### Data provided
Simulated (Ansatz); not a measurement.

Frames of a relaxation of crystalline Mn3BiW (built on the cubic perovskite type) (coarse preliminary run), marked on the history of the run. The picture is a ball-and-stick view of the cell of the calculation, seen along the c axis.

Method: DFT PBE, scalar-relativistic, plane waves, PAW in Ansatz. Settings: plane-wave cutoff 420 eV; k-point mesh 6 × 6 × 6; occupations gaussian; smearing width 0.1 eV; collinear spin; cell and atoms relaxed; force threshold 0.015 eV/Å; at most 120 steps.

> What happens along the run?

### Assignment
Transcribe only, please, the lines from the first line of the records through the line with "Method: DFT PBE, scalar-relativistic, plane". Both of those lines are included.

### Your solution
Simulated (Ansatz); not a measurement.

Frames of a relaxation of crystalline Mn3BiW (built on the cubic perovskite type) (coarse preliminary run), marked on the history of the run. The picture is a ball-and-stick view of the cell of the calculation, seen along the c axis.

Method: DFT PBE, scalar-relativistic, plane waves, PAW in Ansatz. Settings: plane-wave cutoff 420 eV; k-point mesh 6 × 6 × 6; occupations gaussian; smearing width 0.1 eV; collinear spin; cell and atoms relaxed; force threshold 0.015 eV/Å; at most 120 steps.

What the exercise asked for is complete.